Required action —
Taking the listing below, restate word for word each line from the line with "Of 10 rows, CCSD(T)" to the line with "Spin–orbit coupling is left out, also", ends included, and stop there.

##### Dataset entries

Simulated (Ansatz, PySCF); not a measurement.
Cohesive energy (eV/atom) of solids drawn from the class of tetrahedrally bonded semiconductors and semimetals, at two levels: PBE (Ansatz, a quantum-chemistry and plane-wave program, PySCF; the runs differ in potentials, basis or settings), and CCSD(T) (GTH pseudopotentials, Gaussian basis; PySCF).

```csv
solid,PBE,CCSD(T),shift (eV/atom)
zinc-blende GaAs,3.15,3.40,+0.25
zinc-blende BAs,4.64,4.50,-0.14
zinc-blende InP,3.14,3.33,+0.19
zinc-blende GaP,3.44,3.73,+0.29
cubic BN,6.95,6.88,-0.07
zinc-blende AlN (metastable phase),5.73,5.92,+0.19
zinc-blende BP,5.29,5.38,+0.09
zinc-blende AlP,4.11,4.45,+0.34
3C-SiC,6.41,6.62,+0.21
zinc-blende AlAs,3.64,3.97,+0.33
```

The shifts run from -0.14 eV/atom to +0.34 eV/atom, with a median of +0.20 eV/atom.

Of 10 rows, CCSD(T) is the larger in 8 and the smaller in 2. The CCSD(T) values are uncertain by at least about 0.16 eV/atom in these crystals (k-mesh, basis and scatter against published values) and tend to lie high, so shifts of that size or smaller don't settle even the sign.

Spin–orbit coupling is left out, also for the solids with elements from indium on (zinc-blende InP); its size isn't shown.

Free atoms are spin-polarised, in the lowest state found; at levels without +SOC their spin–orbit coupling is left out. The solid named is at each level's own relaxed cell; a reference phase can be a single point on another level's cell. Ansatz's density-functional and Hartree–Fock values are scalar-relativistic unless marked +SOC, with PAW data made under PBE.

##########

Your response —
Of 10 rows, CCSD(T) is the larger in 8 and the smaller in 2. The CCSD(T) values are uncertain by at least about 0.16 eV/atom in these crystals (k-mesh, basis and scatter against published values) and tend to lie high, so shifts of that size or smaller don't settle even the sign.

Spin–orbit coupling is left out, also for the solids with elements from indium on (zinc-blende InP); its size isn't shown.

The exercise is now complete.